** BRIEF **
Output everything in the listing exactly.

** GIVEN INFORMATION **
——————
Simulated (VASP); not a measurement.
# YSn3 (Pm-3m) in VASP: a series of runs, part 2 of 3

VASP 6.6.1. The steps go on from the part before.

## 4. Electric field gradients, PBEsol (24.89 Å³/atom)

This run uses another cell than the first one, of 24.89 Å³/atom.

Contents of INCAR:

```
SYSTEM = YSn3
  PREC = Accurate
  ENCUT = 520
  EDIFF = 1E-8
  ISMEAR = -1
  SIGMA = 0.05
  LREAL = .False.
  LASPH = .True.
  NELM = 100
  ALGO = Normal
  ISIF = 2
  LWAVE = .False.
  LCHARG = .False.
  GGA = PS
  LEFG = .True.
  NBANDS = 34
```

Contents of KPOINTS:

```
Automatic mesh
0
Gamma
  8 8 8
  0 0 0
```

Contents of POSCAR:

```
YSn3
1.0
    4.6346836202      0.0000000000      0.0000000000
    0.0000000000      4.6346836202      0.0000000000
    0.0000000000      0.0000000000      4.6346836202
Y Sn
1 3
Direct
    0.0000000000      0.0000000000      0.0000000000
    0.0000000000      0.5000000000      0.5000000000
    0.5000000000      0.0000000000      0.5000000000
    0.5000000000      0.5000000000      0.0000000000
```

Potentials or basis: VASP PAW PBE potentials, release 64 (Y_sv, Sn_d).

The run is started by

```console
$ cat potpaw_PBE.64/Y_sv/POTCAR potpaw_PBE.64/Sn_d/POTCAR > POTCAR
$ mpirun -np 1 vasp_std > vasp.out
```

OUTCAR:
——————

** YOUR RESPONSE **
Simulated (VASP); not a measurement.
# YSn3 (Pm-3m) in VASP: a series of runs, part 2 of 3

VASP 6.6.1. The steps go on from the part before.

## 4. Electric field gradients, PBEsol (24.89 Å³/atom)

This run uses another cell than the first one, of 24.89 Å³/atom.

Contents of INCAR:

```
SYSTEM = YSn3
  PREC = Accurate
  ENCUT = 520
  EDIFF = 1E-8
  ISMEAR = -1
  SIGMA = 0.05
  LREAL = .False.
  LASPH = .True.
  NELM = 100
  ALGO = Normal
  ISIF = 2
  LWAVE = .False.
  LCHARG = .False.
  GGA = PS
  LEFG = .True.
  NBANDS = 34
```

Contents of KPOINTS:

```
Automatic mesh
0
Gamma
  8 8 8
  0 0 0
```

Contents of POSCAR:

```
YSn3
1.0
    4.6346836202      0.0000000000      0.0000000000
    0.0000000000      4.6346836202      0.0000000000
    0.0000000000      0.0000000000      4.6346836202
Y Sn
1 3
Direct
    0.0000000000      0.0000000000      0.0000000000
    0.0000000000      0.5000000000      0.5000000000
    0.5000000000      0.0000000000      0.5000000000
    0.5000000000      0.5000000000      0.0000000000
```

Potentials or basis: VASP PAW PBE potentials, release 64 (Y_sv, Sn_d).

The run is started by

```console
$ cat potpaw_PBE.64/Y_sv/POTCAR potpaw_PBE.64/Sn_d/POTCAR > POTCAR
$ mpirun -np 1 vasp_std > vasp.out
```

OUTCAR:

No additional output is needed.